----- RECORD EXTRACTS
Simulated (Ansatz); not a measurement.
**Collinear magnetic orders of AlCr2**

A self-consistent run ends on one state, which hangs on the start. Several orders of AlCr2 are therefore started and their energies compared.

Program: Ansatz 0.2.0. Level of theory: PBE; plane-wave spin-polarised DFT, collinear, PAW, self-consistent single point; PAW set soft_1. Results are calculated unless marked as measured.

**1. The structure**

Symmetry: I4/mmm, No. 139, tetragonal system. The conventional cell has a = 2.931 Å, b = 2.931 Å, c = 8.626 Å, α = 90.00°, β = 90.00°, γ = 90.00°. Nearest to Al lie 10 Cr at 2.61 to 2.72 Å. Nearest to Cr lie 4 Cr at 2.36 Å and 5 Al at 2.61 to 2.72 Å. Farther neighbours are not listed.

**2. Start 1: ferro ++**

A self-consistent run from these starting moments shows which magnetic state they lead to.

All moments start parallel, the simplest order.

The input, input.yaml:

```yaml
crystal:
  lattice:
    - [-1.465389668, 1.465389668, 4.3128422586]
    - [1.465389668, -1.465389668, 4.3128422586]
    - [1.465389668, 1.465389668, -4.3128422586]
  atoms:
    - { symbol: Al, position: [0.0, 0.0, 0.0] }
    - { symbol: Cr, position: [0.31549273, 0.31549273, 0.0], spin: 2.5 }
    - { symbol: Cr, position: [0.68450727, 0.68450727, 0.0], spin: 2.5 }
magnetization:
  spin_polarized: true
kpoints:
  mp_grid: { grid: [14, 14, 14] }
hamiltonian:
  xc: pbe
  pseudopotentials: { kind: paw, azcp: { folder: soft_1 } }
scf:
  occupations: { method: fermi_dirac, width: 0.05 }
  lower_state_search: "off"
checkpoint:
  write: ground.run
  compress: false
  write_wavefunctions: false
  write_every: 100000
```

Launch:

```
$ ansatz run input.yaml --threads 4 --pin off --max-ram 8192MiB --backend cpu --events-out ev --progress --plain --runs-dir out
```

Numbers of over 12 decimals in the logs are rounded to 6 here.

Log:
----------

ACTION ITEM:
Every line from the first entry to the line containing "A self-consistent run from" should be transcribed exactly, and nothing beyond it.

TASK ANSWER:
Simulated (Ansatz); not a measurement.
**Collinear magnetic orders of AlCr2**

A self-consistent run ends on one state, which hangs on the start. Several orders of AlCr2 are therefore started and their energies compared.

Program: Ansatz 0.2.0. Level of theory: PBE; plane-wave spin-polarised DFT, collinear, PAW, self-consistent single point; PAW set soft_1. Results are calculated unless marked as measured.

**1. The structure**

Symmetry: I4/mmm, No. 139, tetragonal system. The conventional cell has a = 2.931 Å, b = 2.931 Å, c = 8.626 Å, α = 90.00°, β = 90.00°, γ = 90.00°. Nearest to Al lie 10 Cr at 2.61 to 2.72 Å. Nearest to Cr lie 4 Cr at 2.36 Å and 5 Al at 2.61 to 2.72 Å. Farther neighbours are not listed.

**2. Start 1: ferro ++**

A self-consistent run from these starting moments shows which magnetic state they lead to.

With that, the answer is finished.